Information shown below:

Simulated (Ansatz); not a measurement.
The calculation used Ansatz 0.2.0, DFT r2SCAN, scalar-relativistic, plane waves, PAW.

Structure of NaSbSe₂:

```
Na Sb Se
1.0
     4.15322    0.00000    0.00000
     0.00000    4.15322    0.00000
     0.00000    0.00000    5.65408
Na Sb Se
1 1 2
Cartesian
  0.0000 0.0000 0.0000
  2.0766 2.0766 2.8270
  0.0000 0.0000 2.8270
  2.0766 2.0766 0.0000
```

End of Information shown.

Assigned task: Set down each entry exactly, leaving none out.

Your response:
Simulated (Ansatz); not a measurement.
The calculation used Ansatz 0.2.0, DFT r2SCAN, scalar-relativistic, plane waves, PAW.

Structure of NaSbSe₂:

```
Na Sb Se
1.0
     4.15322    0.00000    0.00000
     0.00000    4.15322    0.00000
     0.00000    0.00000    5.65408
Na Sb Se
1 1 2
Cartesian
  0.0000 0.0000 0.0000
  2.0766 2.0766 2.8270
  0.0000 0.0000 2.8270
  2.0766 2.0766 0.0000
```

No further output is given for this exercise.